*** Block opens ***

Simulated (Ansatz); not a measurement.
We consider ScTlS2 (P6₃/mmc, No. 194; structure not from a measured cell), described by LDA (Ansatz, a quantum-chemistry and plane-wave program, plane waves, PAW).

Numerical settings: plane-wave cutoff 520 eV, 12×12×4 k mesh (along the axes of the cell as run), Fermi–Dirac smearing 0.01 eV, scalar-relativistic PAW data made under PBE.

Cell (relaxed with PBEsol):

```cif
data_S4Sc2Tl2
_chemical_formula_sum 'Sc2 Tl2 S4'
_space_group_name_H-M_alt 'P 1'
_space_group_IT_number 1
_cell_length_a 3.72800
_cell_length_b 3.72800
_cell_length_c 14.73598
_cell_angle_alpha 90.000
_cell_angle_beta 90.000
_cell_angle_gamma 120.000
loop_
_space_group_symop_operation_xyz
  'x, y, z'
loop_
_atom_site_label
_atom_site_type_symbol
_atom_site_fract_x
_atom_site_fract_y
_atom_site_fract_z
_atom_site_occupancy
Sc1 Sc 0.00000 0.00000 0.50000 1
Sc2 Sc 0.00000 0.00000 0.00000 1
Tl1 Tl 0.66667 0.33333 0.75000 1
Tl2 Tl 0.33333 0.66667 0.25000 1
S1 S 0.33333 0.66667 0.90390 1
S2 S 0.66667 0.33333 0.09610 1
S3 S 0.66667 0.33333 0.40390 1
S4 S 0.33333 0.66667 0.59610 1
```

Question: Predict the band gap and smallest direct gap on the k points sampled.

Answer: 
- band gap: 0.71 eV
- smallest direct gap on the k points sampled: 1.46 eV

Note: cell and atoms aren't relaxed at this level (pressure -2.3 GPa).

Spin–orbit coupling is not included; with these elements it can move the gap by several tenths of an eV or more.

*** Block closes ***

Requirement: Within the data above, the lines from the one with "Question: Predict the" to the one with "Note: cell and" must be repeated exactly; no other line belongs in the answer.

Worked solution:
Question: Predict the band gap and smallest direct gap on the k points sampled.

Answer: 
- band gap: 0.71 eV
- smallest direct gap on the k points sampled: 1.46 eV

Note: cell and atoms aren't relaxed at this level (pressure -2.3 GPa).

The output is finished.